[Opening PROVIDED MATERIAL section]

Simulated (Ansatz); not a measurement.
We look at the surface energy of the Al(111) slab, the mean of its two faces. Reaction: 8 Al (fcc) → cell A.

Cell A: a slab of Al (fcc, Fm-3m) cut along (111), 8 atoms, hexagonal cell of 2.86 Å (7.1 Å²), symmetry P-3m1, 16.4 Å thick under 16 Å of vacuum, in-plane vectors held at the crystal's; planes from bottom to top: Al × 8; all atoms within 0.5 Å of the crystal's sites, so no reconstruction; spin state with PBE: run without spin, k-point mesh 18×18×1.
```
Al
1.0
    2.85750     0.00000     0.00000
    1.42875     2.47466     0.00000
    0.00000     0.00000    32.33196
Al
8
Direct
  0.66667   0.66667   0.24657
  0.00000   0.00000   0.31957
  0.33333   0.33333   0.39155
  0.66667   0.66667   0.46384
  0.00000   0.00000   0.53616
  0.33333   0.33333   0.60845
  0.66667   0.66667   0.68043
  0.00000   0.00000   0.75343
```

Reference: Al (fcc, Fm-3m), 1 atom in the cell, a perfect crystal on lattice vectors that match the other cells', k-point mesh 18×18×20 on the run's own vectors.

[Closing PROVIDED MATERIAL section]

→ **WORK TASK**
All of the entries above should be written out again exactly.

→ **ANSWER SPACE**
Simulated (Ansatz); not a measurement.
We look at the surface energy of the Al(111) slab, the mean of its two faces. Reaction: 8 Al (fcc) → cell A.

Cell A: a slab of Al (fcc, Fm-3m) cut along (111), 8 atoms, hexagonal cell of 2.86 Å (7.1 Å²), symmetry P-3m1, 16.4 Å thick under 16 Å of vacuum, in-plane vectors held at the crystal's; planes from bottom to top: Al × 8; all atoms within 0.5 Å of the crystal's sites, so no reconstruction; spin state with PBE: run without spin, k-point mesh 18×18×1.
```
Al
1.0
    2.85750     0.00000     0.00000
    1.42875     2.47466     0.00000
    0.00000     0.00000    32.33196
Al
8
Direct
  0.66667   0.66667   0.24657
  0.00000   0.00000   0.31957
  0.33333   0.33333   0.39155
  0.66667   0.66667   0.46384
  0.00000   0.00000   0.53616
  0.33333   0.33333   0.60845
  0.66667   0.66667   0.68043
  0.00000   0.00000   0.75343
```

Reference: Al (fcc, Fm-3m), 1 atom in the cell, a perfect crystal on lattice vectors that match the other cells', k-point mesh 18×18×20 on the run's own vectors.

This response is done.